#### Data extract:
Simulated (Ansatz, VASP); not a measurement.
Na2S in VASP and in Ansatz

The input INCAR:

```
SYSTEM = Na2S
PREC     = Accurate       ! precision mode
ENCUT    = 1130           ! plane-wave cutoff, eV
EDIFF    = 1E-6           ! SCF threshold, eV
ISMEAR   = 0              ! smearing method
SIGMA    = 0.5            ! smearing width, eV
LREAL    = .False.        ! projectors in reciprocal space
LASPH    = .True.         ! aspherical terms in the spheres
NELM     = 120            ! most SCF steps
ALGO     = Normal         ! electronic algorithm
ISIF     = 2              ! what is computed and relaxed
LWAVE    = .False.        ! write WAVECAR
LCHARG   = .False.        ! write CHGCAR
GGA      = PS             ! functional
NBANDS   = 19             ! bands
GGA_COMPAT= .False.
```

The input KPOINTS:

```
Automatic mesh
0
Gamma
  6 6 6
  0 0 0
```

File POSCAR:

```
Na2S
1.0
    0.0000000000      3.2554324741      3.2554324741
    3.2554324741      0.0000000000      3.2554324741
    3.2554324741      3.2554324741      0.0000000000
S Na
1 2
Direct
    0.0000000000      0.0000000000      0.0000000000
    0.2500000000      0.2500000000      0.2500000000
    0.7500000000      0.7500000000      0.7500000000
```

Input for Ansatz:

#### Action item:
The material must be written out again in full and without changes.

#### Response:
Simulated (Ansatz, VASP); not a measurement.
Na2S in VASP and in Ansatz

The input INCAR:

```
SYSTEM = Na2S
PREC     = Accurate       ! precision mode
ENCUT    = 1130           ! plane-wave cutoff, eV
EDIFF    = 1E-6           ! SCF threshold, eV
ISMEAR   = 0              ! smearing method
SIGMA    = 0.5            ! smearing width, eV
LREAL    = .False.        ! projectors in reciprocal space
LASPH    = .True.         ! aspherical terms in the spheres
NELM     = 120            ! most SCF steps
ALGO     = Normal         ! electronic algorithm
ISIF     = 2              ! what is computed and relaxed
LWAVE    = .False.        ! write WAVECAR
LCHARG   = .False.        ! write CHGCAR
GGA      = PS             ! functional
NBANDS   = 19             ! bands
GGA_COMPAT= .False.
```

The input KPOINTS:

```
Automatic mesh
0
Gamma
  6 6 6
  0 0 0
```

File POSCAR:

```
Na2S
1.0
    0.0000000000      3.2554324741      3.2554324741
    3.2554324741      0.0000000000      3.2554324741
    3.2554324741      3.2554324741      0.0000000000
S Na
1 2
Direct
    0.0000000000      0.0000000000      0.0000000000
    0.2500000000      0.2500000000      0.2500000000
    0.7500000000      0.7500000000      0.7500000000
```

Input for Ansatz:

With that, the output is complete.